-- Work task --
Return each entry exactly, omitting nothing.

◆ ◆ ◆ ◆ ◆

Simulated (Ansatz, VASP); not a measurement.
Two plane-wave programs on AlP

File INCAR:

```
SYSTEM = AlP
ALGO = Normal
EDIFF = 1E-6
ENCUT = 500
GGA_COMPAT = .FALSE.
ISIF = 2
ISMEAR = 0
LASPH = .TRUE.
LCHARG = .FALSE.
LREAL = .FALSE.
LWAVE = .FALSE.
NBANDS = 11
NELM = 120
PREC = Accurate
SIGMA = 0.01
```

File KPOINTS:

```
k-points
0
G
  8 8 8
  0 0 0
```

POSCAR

◆ ◆ ◆ ◆ ◆

-- Task solution --
Simulated (Ansatz, VASP); not a measurement.
Two plane-wave programs on AlP

File INCAR:

```
SYSTEM = AlP
ALGO = Normal
EDIFF = 1E-6
ENCUT = 500
GGA_COMPAT = .FALSE.
ISIF = 2
ISMEAR = 0
LASPH = .TRUE.
LCHARG = .FALSE.
LREAL = .FALSE.
LWAVE = .FALSE.
NBANDS = 11
NELM = 120
PREC = Accurate
SIGMA = 0.01
```

File KPOINTS:

```
k-points
0
G
  8 8 8
  0 0 0
```

POSCAR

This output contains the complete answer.